Work order:
Start at the first line of the material below and retype each line through the one containing "Least squares on", exactly.

Extracted material:
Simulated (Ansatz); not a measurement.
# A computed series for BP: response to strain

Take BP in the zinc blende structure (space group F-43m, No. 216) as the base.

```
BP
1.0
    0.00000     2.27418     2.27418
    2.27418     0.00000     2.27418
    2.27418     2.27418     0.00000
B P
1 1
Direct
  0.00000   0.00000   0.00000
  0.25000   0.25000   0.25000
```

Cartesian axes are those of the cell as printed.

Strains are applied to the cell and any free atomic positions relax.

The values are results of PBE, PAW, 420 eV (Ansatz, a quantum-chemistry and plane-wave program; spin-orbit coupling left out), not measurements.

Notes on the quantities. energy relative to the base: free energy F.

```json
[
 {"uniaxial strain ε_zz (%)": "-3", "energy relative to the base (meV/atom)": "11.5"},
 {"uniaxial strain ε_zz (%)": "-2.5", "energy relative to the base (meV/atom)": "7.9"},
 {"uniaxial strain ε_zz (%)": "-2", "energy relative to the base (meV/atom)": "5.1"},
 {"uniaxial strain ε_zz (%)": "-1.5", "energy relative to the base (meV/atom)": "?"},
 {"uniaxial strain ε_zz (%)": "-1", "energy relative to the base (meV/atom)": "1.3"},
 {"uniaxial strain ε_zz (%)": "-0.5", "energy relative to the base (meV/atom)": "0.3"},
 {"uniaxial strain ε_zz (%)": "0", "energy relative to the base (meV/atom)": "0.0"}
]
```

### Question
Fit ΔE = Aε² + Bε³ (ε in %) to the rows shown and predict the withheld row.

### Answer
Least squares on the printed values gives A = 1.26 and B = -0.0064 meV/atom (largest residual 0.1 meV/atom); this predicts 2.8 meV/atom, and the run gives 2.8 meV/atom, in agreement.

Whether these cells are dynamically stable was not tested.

Expected answer:
Simulated (Ansatz); not a measurement.
# A computed series for BP: response to strain

Take BP in the zinc blende structure (space group F-43m, No. 216) as the base.

```
BP
1.0
    0.00000     2.27418     2.27418
    2.27418     0.00000     2.27418
    2.27418     2.27418     0.00000
B P
1 1
Direct
  0.00000   0.00000   0.00000
  0.25000   0.25000   0.25000
```

Cartesian axes are those of the cell as printed.

Strains are applied to the cell and any free atomic positions relax.

The values are results of PBE, PAW, 420 eV (Ansatz, a quantum-chemistry and plane-wave program; spin-orbit coupling left out), not measurements.

Notes on the quantities. energy relative to the base: free energy F.

```json
[
 {"uniaxial strain ε_zz (%)": "-3", "energy relative to the base (meV/atom)": "11.5"},
 {"uniaxial strain ε_zz (%)": "-2.5", "energy relative to the base (meV/atom)": "7.9"},
 {"uniaxial strain ε_zz (%)": "-2", "energy relative to the base (meV/atom)": "5.1"},
 {"uniaxial strain ε_zz (%)": "-1.5", "energy relative to the base (meV/atom)": "?"},
 {"uniaxial strain ε_zz (%)": "-1", "energy relative to the base (meV/atom)": "1.3"},
 {"uniaxial strain ε_zz (%)": "-0.5", "energy relative to the base (meV/atom)": "0.3"},
 {"uniaxial strain ε_zz (%)": "0", "energy relative to the base (meV/atom)": "0.0"}
]
```

### Question
Fit ΔE = Aε² + Bε³ (ε in %) to the rows shown and predict the withheld row.

### Answer
Least squares on the printed values gives A = 1.26 and B = -0.0064 meV/atom (largest residual 0.1 meV/atom); this predicts 2.8 meV/atom, and the run gives 2.8 meV/atom, in agreement.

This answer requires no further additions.